Excerpted records:
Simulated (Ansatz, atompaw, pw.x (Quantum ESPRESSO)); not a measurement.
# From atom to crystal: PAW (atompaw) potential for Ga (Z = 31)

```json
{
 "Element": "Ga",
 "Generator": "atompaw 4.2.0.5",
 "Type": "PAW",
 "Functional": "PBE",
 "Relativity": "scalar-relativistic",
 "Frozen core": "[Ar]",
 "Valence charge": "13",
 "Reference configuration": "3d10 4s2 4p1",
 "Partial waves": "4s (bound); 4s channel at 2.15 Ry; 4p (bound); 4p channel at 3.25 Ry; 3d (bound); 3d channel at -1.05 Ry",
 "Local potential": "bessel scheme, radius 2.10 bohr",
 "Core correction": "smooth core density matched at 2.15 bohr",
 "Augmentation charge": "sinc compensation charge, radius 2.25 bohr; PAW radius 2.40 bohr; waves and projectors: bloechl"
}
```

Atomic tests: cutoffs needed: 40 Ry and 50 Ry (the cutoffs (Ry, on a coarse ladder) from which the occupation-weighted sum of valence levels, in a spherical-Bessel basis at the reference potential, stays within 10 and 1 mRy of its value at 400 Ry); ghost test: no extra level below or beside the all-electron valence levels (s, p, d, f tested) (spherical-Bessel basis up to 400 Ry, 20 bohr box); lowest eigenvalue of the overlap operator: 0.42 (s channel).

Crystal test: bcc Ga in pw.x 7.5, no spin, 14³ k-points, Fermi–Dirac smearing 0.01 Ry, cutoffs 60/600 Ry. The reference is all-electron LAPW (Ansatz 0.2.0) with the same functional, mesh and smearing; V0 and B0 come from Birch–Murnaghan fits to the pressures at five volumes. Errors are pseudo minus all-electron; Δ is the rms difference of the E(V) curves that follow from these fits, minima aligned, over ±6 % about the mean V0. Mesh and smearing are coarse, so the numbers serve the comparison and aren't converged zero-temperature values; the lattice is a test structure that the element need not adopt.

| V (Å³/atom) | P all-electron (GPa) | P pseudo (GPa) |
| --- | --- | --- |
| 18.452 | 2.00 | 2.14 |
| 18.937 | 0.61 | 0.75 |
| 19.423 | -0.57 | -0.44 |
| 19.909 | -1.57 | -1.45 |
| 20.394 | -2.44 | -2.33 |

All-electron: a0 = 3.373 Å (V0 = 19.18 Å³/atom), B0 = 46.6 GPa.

Activity: Copy the entries word for word. Start at the first line and end with the line containing "Atomic tests: cutoffs".

Exercise response:
Simulated (Ansatz, atompaw, pw.x (Quantum ESPRESSO)); not a measurement.
# From atom to crystal: PAW (atompaw) potential for Ga (Z = 31)

```json
{
 "Element": "Ga",
 "Generator": "atompaw 4.2.0.5",
 "Type": "PAW",
 "Functional": "PBE",
 "Relativity": "scalar-relativistic",
 "Frozen core": "[Ar]",
 "Valence charge": "13",
 "Reference configuration": "3d10 4s2 4p1",
 "Partial waves": "4s (bound); 4s channel at 2.15 Ry; 4p (bound); 4p channel at 3.25 Ry; 3d (bound); 3d channel at -1.05 Ry",
 "Local potential": "bessel scheme, radius 2.10 bohr",
 "Core correction": "smooth core density matched at 2.15 bohr",
 "Augmentation charge": "sinc compensation charge, radius 2.25 bohr; PAW radius 2.40 bohr; waves and projectors: bloechl"
}
```

Atomic tests: cutoffs needed: 40 Ry and 50 Ry (the cutoffs (Ry, on a coarse ladder) from which the occupation-weighted sum of valence levels, in a spherical-Bessel basis at the reference potential, stays within 10 and 1 mRy of its value at 400 Ry); ghost test: no extra level below or beside the all-electron valence levels (s, p, d, f tested) (spherical-Bessel basis up to 400 Ry, 20 bohr box); lowest eigenvalue of the overlap operator: 0.42 (s channel).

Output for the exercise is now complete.